----------

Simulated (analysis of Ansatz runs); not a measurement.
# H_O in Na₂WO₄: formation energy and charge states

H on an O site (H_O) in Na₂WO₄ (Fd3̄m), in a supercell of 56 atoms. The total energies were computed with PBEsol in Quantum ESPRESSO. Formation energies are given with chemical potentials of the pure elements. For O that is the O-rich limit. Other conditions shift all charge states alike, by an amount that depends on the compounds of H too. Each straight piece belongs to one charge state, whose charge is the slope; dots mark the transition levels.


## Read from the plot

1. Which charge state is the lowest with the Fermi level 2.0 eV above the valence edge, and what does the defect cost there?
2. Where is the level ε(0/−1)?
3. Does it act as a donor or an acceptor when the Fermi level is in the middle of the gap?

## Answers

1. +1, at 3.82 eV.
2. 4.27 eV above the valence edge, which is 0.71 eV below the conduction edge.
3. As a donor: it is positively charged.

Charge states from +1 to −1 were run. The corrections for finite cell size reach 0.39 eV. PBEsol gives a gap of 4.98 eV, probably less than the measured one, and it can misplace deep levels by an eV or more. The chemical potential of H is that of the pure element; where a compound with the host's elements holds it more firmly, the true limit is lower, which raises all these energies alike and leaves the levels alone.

----------

◆ **Work order**:
Your task is to set down only the lines that run from the opening of the listing to the line with "# H_O in Na₂WO₄: formation", both ends included, each unchanged.

◆ **Task result**:
Simulated (analysis of Ansatz runs); not a measurement.
# H_O in Na₂WO₄: formation energy and charge states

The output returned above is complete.